◆ ◆ ◆ ◆

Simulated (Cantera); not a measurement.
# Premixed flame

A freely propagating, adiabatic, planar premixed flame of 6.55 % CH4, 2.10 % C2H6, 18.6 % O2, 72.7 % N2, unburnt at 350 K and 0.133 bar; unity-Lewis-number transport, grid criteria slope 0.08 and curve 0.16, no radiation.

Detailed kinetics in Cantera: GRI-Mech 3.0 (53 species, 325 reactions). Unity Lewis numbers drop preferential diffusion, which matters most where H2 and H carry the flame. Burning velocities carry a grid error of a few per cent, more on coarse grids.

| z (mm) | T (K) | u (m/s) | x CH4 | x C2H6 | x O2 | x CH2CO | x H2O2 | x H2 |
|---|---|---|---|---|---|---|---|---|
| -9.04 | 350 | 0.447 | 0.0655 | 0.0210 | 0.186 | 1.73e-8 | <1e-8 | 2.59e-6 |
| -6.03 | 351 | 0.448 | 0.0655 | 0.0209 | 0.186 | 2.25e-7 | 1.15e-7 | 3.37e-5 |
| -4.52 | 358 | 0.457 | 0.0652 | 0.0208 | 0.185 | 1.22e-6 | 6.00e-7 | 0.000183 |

◆ ◆ ◆ ◆

REQUIREMENT
Repeat all of the records above exactly as written.

WRITTEN ANSWER
Simulated (Cantera); not a measurement.
# Premixed flame

A freely propagating, adiabatic, planar premixed flame of 6.55 % CH4, 2.10 % C2H6, 18.6 % O2, 72.7 % N2, unburnt at 350 K and 0.133 bar; unity-Lewis-number transport, grid criteria slope 0.08 and curve 0.16, no radiation.

Detailed kinetics in Cantera: GRI-Mech 3.0 (53 species, 325 reactions). Unity Lewis numbers drop preferential diffusion, which matters most where H2 and H carry the flame. Burning velocities carry a grid error of a few per cent, more on coarse grids.

| z (mm) | T (K) | u (m/s) | x CH4 | x C2H6 | x O2 | x CH2CO | x H2O2 | x H2 |
|---|---|---|---|---|---|---|---|---|
| -9.04 | 350 | 0.447 | 0.0655 | 0.0210 | 0.186 | 1.73e-8 | <1e-8 | 2.59e-6 |
| -6.03 | 351 | 0.448 | 0.0655 | 0.0209 | 0.186 | 2.25e-7 | 1.15e-7 | 3.37e-5 |
| -4.52 | 358 | 0.457 | 0.0652 | 0.0208 | 0.185 | 1.22e-6 | 6.00e-7 | 0.000183 |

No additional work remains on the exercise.